• _The data_:
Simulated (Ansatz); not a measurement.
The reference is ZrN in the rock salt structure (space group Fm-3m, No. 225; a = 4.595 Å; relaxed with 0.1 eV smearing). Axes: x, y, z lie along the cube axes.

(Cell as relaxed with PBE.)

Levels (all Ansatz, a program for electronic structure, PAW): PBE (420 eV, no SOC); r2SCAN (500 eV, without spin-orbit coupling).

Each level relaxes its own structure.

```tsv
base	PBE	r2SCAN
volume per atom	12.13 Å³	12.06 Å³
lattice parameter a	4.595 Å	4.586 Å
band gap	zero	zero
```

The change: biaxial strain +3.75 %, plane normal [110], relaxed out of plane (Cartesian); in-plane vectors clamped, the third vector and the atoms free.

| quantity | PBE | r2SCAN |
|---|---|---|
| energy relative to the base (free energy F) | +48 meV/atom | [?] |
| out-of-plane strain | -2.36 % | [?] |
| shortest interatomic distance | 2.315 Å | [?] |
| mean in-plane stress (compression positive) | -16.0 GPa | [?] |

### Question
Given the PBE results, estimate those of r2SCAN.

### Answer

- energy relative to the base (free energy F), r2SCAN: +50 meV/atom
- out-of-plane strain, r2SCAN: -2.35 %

• _Task item_: Copy out the material word for word and line for line.

• _Result_:
Simulated (Ansatz); not a measurement.
The reference is ZrN in the rock salt structure (space group Fm-3m, No. 225; a = 4.595 Å; relaxed with 0.1 eV smearing). Axes: x, y, z lie along the cube axes.

(Cell as relaxed with PBE.)

Levels (all Ansatz, a program for electronic structure, PAW): PBE (420 eV, no SOC); r2SCAN (500 eV, without spin-orbit coupling).

Each level relaxes its own structure.

```tsv
base	PBE	r2SCAN
volume per atom	12.13 Å³	12.06 Å³
lattice parameter a	4.595 Å	4.586 Å
band gap	zero	zero
```

The change: biaxial strain +3.75 %, plane normal [110], relaxed out of plane (Cartesian); in-plane vectors clamped, the third vector and the atoms free.

| quantity | PBE | r2SCAN |
|---|---|---|
| energy relative to the base (free energy F) | +48 meV/atom | [?] |
| out-of-plane strain | -2.36 % | [?] |
| shortest interatomic distance | 2.315 Å | [?] |
| mean in-plane stress (compression positive) | -16.0 GPa | [?] |

### Question
Given the PBE results, estimate those of r2SCAN.

### Answer

- energy relative to the base (free energy F), r2SCAN: +50 meV/atom
- out-of-plane strain, r2SCAN: -2.35 %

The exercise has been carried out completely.